→ Source data
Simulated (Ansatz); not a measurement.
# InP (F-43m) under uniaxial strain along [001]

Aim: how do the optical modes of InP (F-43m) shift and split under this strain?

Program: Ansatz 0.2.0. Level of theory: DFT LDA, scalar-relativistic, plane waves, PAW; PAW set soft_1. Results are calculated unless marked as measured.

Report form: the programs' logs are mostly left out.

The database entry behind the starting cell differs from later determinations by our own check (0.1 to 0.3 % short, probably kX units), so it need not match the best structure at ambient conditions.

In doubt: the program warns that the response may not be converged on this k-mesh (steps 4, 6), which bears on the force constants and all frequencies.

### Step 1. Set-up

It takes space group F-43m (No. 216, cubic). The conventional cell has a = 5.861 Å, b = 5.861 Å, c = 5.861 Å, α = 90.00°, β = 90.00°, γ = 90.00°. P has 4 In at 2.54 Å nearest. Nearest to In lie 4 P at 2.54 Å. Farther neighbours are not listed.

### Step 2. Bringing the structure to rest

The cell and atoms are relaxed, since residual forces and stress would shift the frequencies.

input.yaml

→ Work instruction
Output all of the data again. Match it exactly.

→ Task solution
Simulated (Ansatz); not a measurement.
# InP (F-43m) under uniaxial strain along [001]

Aim: how do the optical modes of InP (F-43m) shift and split under this strain?

Program: Ansatz 0.2.0. Level of theory: DFT LDA, scalar-relativistic, plane waves, PAW; PAW set soft_1. Results are calculated unless marked as measured.

Report form: the programs' logs are mostly left out.

The database entry behind the starting cell differs from later determinations by our own check (0.1 to 0.3 % short, probably kX units), so it need not match the best structure at ambient conditions.

In doubt: the program warns that the response may not be converged on this k-mesh (steps 4, 6), which bears on the force constants and all frequencies.

### Step 1. Set-up

It takes space group F-43m (No. 216, cubic). The conventional cell has a = 5.861 Å, b = 5.861 Å, c = 5.861 Å, α = 90.00°, β = 90.00°, γ = 90.00°. P has 4 In at 2.54 Å nearest. Nearest to In lie 4 P at 2.54 Å. Farther neighbours are not listed.

### Step 2. Bringing the structure to rest

The cell and atoms are relaxed, since residual forces and stress would shift the frequencies.

input.yaml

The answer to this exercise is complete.